◆ DATA EXCERPTS:
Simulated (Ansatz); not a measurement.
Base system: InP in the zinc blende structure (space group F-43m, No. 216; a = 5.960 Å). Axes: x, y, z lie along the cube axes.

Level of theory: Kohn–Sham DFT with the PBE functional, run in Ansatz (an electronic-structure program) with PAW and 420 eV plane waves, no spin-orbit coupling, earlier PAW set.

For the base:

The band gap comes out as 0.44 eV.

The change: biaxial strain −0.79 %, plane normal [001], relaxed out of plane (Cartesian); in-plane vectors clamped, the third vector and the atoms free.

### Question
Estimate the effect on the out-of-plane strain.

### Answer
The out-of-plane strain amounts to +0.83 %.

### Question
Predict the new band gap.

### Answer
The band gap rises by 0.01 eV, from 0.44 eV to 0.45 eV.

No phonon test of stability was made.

◆ TASK ITEM:
Reproduce word for word only the first line of the listing above and each line after it through the line with "The band gap comes out as 0.44 eV.".

◆ EXERCISE RESULT:
Simulated (Ansatz); not a measurement.
Base system: InP in the zinc blende structure (space group F-43m, No. 216; a = 5.960 Å). Axes: x, y, z lie along the cube axes.

Level of theory: Kohn–Sham DFT with the PBE functional, run in Ansatz (an electronic-structure program) with PAW and 420 eV plane waves, no spin-orbit coupling, earlier PAW set.

For the base:

The band gap comes out as 0.44 eV.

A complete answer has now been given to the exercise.